**Work instruction:** For the entries below, repeat exactly each line starting with the one that contains "value (eV) |" and going on through the one that contains "Computed values are", and no others.

**Data for review:**
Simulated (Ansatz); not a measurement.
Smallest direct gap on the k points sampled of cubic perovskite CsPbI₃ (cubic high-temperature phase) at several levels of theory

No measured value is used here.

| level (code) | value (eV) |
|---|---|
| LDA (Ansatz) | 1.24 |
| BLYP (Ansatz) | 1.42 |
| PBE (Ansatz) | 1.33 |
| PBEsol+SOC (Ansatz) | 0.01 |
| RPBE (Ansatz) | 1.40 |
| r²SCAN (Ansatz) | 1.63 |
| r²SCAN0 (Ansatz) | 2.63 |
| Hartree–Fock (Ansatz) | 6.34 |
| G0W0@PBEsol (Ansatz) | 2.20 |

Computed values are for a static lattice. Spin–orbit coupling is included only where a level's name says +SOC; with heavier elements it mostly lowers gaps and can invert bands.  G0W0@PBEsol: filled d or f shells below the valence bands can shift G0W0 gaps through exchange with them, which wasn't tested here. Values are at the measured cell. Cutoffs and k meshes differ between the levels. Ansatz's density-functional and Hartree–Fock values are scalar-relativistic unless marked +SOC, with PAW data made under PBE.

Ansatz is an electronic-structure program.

**Exercise result:**
| level (code) | value (eV) |
|---|---|
| LDA (Ansatz) | 1.24 |
| BLYP (Ansatz) | 1.42 |
| PBE (Ansatz) | 1.33 |
| PBEsol+SOC (Ansatz) | 0.01 |
| RPBE (Ansatz) | 1.40 |
| r²SCAN (Ansatz) | 1.63 |
| r²SCAN0 (Ansatz) | 2.63 |
| Hartree–Fock (Ansatz) | 6.34 |
| G0W0@PBEsol (Ansatz) | 2.20 |

Computed values are for a static lattice. Spin–orbit coupling is included only where a level's name says +SOC; with heavier elements it mostly lowers gaps and can invert bands.  G0W0@PBEsol: filled d or f shells below the valence bands can shift G0W0 gaps through exchange with them, which wasn't tested here. Values are at the measured cell. Cutoffs and k meshes differ between the levels. Ansatz's density-functional and Hartree–Fock values are scalar-relativistic unless marked +SOC, with PAW data made under PBE.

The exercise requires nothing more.